====== DATA FOR REVIEW ======

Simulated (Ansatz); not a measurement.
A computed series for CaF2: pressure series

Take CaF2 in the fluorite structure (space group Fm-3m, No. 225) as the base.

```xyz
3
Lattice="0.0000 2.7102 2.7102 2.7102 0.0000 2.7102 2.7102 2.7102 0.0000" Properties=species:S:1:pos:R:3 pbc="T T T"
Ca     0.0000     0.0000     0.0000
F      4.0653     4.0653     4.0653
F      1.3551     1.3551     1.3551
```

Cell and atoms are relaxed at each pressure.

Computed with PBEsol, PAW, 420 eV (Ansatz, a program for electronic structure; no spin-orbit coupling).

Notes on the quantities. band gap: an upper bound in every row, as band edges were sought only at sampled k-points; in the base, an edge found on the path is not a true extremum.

======

— ACTION ITEM —
Go to the line in the material above that contains "Cell and atoms are relaxed at each pressure." and copy exactly from there through the line that contains "Computed with PBEsol, PAW, 420", stopping after it.

— RESPONSE BOX —
Cell and atoms are relaxed at each pressure.

Computed with PBEsol, PAW, 420 eV (Ansatz, a program for electronic structure; no spin-orbit coupling).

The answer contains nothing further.